------ Material provided
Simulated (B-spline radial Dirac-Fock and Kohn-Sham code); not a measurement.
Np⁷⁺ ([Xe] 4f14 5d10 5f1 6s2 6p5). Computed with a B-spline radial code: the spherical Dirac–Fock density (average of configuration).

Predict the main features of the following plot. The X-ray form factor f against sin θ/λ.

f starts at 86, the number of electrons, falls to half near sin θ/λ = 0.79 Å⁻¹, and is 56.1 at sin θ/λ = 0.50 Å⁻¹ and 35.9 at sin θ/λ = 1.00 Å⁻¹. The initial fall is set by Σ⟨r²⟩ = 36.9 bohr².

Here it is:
------------

_Activity_:
Set down exactly the lines above that run from the start of the listing to the line with "f starts at". Leave out every later line.

_Answer space_:
Simulated (B-spline radial Dirac-Fock and Kohn-Sham code); not a measurement.
Np⁷⁺ ([Xe] 4f14 5d10 5f1 6s2 6p5). Computed with a B-spline radial code: the spherical Dirac–Fock density (average of configuration).

Predict the main features of the following plot. The X-ray form factor f against sin θ/λ.

f starts at 86, the number of electrons, falls to half near sin θ/λ = 0.79 Å⁻¹, and is 56.1 at sin θ/λ = 0.50 Å⁻¹ and 35.9 at sin θ/λ = 1.00 Å⁻¹. The initial fall is set by Σ⟨r²⟩ = 36.9 bohr².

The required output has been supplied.